WORK REQUEST »
For the material that follows, return exactly the lines from the one with "Answer. Atoms in the plane: B, Bi and F." through the one with "B–F (1.33 Å): ρ", both ends included.

=== Section Start ===

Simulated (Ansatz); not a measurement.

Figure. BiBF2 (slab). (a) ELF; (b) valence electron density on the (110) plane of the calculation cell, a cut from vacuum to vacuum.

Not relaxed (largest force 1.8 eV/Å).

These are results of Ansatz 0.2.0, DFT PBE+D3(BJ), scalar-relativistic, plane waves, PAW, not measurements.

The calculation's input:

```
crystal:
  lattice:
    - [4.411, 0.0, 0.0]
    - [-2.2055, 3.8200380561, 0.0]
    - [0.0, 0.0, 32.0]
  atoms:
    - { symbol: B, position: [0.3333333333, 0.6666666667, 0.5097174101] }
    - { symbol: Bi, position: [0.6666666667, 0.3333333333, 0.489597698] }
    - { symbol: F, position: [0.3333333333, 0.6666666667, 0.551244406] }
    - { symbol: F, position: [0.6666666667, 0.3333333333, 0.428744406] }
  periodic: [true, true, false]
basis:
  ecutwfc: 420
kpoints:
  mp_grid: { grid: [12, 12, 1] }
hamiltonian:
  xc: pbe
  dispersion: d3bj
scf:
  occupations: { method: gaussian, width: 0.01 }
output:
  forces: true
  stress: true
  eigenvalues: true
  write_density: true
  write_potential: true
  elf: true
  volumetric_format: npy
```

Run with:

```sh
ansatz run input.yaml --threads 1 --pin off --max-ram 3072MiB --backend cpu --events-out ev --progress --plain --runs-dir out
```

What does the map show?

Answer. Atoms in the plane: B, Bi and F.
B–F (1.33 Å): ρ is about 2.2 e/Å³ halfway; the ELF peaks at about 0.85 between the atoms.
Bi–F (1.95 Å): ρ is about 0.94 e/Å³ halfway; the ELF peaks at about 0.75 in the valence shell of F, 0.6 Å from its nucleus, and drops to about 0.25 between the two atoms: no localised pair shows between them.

=== Section End ===

TASK ANSWER »
Answer. Atoms in the plane: B, Bi and F.
B–F (1.33 Å): ρ is about 2.2 e/Å³ halfway; the ELF peaks at about 0.85 between the atoms.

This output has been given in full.